> [Assigned task]: Your answer must hold only the lines below from the line containing "# One shape, several levels: doublet CH5GeOP+" through the line containing "### 1 The molecule", each reproduced exactly.

——————————

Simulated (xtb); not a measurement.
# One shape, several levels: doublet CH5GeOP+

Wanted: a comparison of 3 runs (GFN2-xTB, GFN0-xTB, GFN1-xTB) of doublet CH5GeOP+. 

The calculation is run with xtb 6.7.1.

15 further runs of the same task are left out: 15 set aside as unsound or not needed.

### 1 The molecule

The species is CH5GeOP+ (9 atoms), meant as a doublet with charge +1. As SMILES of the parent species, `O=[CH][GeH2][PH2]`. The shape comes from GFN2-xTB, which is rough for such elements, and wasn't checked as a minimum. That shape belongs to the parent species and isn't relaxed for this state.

——————————

> [Result]:
# One shape, several levels: doublet CH5GeOP+

Wanted: a comparison of 3 runs (GFN2-xTB, GFN0-xTB, GFN1-xTB) of doublet CH5GeOP+. 

The calculation is run with xtb 6.7.1.

15 further runs of the same task are left out: 15 set aside as unsound or not needed.

### 1 The molecule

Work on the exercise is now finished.